### Activity
Set down, exactly as written, every line from the top of the records below to the line containing "spin multiplicity 1.", both ends included, and no others.

=== Section Start ===
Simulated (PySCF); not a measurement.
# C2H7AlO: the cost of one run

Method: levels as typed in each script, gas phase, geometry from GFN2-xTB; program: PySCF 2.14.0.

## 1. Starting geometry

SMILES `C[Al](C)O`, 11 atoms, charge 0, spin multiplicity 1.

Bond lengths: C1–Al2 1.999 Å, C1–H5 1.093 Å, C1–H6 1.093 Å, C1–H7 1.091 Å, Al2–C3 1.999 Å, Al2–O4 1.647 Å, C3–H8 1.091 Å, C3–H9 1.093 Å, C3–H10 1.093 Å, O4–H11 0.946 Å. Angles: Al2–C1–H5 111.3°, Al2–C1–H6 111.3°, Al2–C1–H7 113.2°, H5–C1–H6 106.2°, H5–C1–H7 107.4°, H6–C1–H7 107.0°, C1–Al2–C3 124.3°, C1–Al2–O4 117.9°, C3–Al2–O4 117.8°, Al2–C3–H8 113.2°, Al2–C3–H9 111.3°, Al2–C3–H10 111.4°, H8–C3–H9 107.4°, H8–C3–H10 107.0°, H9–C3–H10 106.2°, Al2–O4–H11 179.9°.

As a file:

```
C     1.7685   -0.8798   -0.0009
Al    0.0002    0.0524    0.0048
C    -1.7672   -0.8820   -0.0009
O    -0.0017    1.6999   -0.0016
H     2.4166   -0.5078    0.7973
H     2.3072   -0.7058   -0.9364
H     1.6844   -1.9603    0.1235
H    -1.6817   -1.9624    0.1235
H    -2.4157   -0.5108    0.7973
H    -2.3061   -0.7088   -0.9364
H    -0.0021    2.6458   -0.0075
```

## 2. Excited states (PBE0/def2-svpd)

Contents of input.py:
=== Section End ===

### Answer space
Simulated (PySCF); not a measurement.
# C2H7AlO: the cost of one run

Method: levels as typed in each script, gas phase, geometry from GFN2-xTB; program: PySCF 2.14.0.

## 1. Starting geometry

SMILES `C[Al](C)O`, 11 atoms, charge 0, spin multiplicity 1.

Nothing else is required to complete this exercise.